Material supplied
━━━━━━━━━━━━━━━━━━━━━━━━━━━━━━
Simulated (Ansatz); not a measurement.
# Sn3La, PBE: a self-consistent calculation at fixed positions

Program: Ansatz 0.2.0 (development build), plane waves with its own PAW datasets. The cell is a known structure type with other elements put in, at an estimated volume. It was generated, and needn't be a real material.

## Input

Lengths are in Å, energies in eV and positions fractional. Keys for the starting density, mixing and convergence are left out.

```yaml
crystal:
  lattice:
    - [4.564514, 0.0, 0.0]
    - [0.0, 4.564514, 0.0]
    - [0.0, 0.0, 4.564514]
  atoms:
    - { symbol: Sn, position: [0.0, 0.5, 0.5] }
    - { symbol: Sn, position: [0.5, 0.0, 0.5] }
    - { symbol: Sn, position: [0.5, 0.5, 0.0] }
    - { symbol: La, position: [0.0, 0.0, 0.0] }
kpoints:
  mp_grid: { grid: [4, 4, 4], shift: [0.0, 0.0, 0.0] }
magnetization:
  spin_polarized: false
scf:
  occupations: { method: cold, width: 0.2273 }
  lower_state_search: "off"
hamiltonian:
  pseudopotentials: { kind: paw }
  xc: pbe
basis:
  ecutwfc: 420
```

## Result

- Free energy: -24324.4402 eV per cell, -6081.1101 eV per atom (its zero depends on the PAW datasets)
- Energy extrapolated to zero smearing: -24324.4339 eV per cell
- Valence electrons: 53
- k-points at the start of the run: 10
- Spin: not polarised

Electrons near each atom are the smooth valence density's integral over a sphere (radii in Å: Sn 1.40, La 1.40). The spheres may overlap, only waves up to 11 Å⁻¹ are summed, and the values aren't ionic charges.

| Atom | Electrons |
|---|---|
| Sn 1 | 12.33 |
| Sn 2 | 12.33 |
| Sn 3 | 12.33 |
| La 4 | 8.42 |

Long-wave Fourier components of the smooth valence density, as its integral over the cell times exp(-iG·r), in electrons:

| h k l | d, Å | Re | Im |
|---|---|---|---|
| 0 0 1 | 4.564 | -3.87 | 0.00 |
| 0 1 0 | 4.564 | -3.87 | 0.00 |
━━━━━━━━━━━━━━━━━━━━━━━━━━━━━━

Task item
Look above for the line that contains "3 | 12.33 |". Starting there, transcribe every line exactly until you have copied the line that contains "1 | 4.564 | -3.87 | 0.00 |".

Task answer
| Sn 3 | 12.33 |
| La 4 | 8.42 |

Long-wave Fourier components of the smooth valence density, as its integral over the cell times exp(-iG·r), in electrons:

| h k l | d, Å | Re | Im |
|---|---|---|---|
| 0 0 1 | 4.564 | -3.87 | 0.00 |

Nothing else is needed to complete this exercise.